:: DATA SECTION ::

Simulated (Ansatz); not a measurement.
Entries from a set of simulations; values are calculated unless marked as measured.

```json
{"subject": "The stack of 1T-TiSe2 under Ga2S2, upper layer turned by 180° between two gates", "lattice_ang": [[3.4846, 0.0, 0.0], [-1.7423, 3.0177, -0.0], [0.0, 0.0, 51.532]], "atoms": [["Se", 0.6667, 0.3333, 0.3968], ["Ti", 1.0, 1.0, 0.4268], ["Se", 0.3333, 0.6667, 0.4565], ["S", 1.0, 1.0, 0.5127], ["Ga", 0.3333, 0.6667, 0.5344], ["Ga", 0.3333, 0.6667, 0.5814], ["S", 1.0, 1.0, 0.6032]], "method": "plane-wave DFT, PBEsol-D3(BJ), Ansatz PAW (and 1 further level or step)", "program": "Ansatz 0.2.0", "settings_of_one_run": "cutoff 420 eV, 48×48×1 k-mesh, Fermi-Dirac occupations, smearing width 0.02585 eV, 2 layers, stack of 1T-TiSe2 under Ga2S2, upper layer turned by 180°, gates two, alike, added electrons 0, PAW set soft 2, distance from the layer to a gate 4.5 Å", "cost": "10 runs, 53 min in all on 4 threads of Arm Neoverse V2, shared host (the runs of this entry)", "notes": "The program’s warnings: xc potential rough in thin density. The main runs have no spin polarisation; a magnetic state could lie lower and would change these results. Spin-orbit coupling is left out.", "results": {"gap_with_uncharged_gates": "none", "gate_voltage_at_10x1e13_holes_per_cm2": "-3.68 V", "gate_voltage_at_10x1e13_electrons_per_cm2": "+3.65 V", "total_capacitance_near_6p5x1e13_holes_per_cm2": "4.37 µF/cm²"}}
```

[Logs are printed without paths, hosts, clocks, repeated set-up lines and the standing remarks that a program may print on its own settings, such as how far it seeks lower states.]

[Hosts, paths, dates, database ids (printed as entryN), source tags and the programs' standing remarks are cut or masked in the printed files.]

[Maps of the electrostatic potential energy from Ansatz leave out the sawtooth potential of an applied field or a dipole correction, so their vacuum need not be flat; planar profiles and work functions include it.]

:::

#### REQUIRED ACTION
Reproduce the listing above exactly, but only from its first line through the line holding "[Hosts, paths, dates, database"; both of those lines are included.

#### TASK RESULT
Simulated (Ansatz); not a measurement.
Entries from a set of simulations; values are calculated unless marked as measured.

```json
{"subject": "The stack of 1T-TiSe2 under Ga2S2, upper layer turned by 180° between two gates", "lattice_ang": [[3.4846, 0.0, 0.0], [-1.7423, 3.0177, -0.0], [0.0, 0.0, 51.532]], "atoms": [["Se", 0.6667, 0.3333, 0.3968], ["Ti", 1.0, 1.0, 0.4268], ["Se", 0.3333, 0.6667, 0.4565], ["S", 1.0, 1.0, 0.5127], ["Ga", 0.3333, 0.6667, 0.5344], ["Ga", 0.3333, 0.6667, 0.5814], ["S", 1.0, 1.0, 0.6032]], "method": "plane-wave DFT, PBEsol-D3(BJ), Ansatz PAW (and 1 further level or step)", "program": "Ansatz 0.2.0", "settings_of_one_run": "cutoff 420 eV, 48×48×1 k-mesh, Fermi-Dirac occupations, smearing width 0.02585 eV, 2 layers, stack of 1T-TiSe2 under Ga2S2, upper layer turned by 180°, gates two, alike, added electrons 0, PAW set soft 2, distance from the layer to a gate 4.5 Å", "cost": "10 runs, 53 min in all on 4 threads of Arm Neoverse V2, shared host (the runs of this entry)", "notes": "The program’s warnings: xc potential rough in thin density. The main runs have no spin polarisation; a magnetic state could lie lower and would change these results. Spin-orbit coupling is left out.", "results": {"gap_with_uncharged_gates": "none", "gate_voltage_at_10x1e13_holes_per_cm2": "-3.68 V", "gate_voltage_at_10x1e13_electrons_per_cm2": "+3.65 V", "total_capacitance_near_6p5x1e13_holes_per_cm2": "4.37 µF/cm²"}}
```

[Logs are printed without paths, hosts, clocks, repeated set-up lines and the standing remarks that a program may print on its own settings, such as how far it seeks lower states.]

[Hosts, paths, dates, database ids (printed as entryN), source tags and the programs' standing remarks are cut or masked in the printed files.]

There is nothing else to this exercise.